*Dataset records*
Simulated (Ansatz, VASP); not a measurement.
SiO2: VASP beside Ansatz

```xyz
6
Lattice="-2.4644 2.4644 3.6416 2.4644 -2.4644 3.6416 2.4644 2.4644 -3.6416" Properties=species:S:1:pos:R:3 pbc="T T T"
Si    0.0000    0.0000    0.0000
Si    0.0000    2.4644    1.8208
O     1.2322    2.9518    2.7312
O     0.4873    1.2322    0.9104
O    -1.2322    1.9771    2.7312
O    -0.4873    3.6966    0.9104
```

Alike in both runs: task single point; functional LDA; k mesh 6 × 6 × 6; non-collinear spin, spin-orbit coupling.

*Activity*
The answer should be the full listing, repeated without any change.

*Reply*
Simulated (Ansatz, VASP); not a measurement.
SiO2: VASP beside Ansatz

```xyz
6
Lattice="-2.4644 2.4644 3.6416 2.4644 -2.4644 3.6416 2.4644 2.4644 -3.6416" Properties=species:S:1:pos:R:3 pbc="T T T"
Si    0.0000    0.0000    0.0000
Si    0.0000    2.4644    1.8208
O     1.2322    2.9518    2.7312
O     0.4873    1.2322    0.9104
O    -1.2322    1.9771    2.7312
O    -0.4873    3.6966    0.9104
```

Alike in both runs: task single point; functional LDA; k mesh 6 × 6 × 6; non-collinear spin, spin-orbit coupling.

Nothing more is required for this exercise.